##############################

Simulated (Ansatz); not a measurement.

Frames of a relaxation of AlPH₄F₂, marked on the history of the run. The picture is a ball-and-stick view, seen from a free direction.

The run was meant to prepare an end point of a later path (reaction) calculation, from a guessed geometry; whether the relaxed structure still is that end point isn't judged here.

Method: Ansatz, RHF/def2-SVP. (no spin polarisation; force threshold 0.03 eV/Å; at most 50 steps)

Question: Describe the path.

##############################

▶ _ASSIGNED TASK_
Only an exact copy of all the data will do as the answer.

▶ _EXERCISE ANSWER_
Simulated (Ansatz); not a measurement.

Frames of a relaxation of AlPH₄F₂, marked on the history of the run. The picture is a ball-and-stick view, seen from a free direction.

The run was meant to prepare an end point of a later path (reaction) calculation, from a guessed geometry; whether the relaxed structure still is that end point isn't judged here.

Method: Ansatz, RHF/def2-SVP. (no spin polarisation; force threshold 0.03 eV/Å; at most 50 steps)

Question: Describe the path.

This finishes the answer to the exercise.